ACTION ITEM:
Beginning with the line that contains "Ansatz relaxed the" in the material below, print each line exactly until the line that contains "520 | 420 |" has been printed, then stop.

DATA FOR REVIEW:
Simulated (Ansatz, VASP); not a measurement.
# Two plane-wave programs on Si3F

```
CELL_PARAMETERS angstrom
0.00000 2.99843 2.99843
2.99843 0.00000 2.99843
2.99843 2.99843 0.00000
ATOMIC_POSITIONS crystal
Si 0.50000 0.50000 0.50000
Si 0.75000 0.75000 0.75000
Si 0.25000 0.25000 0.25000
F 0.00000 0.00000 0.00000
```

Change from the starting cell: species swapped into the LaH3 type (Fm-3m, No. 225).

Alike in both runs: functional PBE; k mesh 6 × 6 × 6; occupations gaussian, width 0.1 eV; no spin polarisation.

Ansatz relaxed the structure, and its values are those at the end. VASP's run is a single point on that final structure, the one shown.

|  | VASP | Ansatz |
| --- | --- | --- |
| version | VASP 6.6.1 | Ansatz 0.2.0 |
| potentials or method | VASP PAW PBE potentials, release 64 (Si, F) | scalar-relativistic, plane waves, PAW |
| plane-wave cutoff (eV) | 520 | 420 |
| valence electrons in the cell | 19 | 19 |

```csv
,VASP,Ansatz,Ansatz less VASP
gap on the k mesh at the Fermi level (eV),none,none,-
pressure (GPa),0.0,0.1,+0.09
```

WORKED SOLUTION:
Ansatz relaxed the structure, and its values are those at the end. VASP's run is a single point on that final structure, the one shown.

|  | VASP | Ansatz |
| --- | --- | --- |
| version | VASP 6.6.1 | Ansatz 0.2.0 |
| potentials or method | VASP PAW PBE potentials, release 64 (Si, F) | scalar-relativistic, plane waves, PAW |
| plane-wave cutoff (eV) | 520 | 420 |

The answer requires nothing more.